* **EXERCISE**
Transcribe the records word for word, beginning with the first line and ending with the line that contains "The double arrows"; include nothing else.

* **RECORDS SHOWN**
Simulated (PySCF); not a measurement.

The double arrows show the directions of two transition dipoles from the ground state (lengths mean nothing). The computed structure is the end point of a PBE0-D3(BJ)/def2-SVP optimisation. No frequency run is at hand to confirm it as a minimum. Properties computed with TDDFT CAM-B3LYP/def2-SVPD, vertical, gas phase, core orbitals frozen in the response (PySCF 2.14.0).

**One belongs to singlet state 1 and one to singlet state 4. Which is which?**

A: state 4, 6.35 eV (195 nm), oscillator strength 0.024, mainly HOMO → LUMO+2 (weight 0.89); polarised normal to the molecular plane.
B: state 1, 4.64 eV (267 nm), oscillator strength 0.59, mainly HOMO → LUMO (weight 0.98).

* **WRITTEN REPLY**
Simulated (PySCF); not a measurement.

The double arrows show the directions of two transition dipoles from the ground state (lengths mean nothing). The computed structure is the end point of a PBE0-D3(BJ)/def2-SVP optimisation. No frequency run is at hand to confirm it as a minimum. Properties computed with TDDFT CAM-B3LYP/def2-SVPD, vertical, gas phase, core orbitals frozen in the response (PySCF 2.14.0).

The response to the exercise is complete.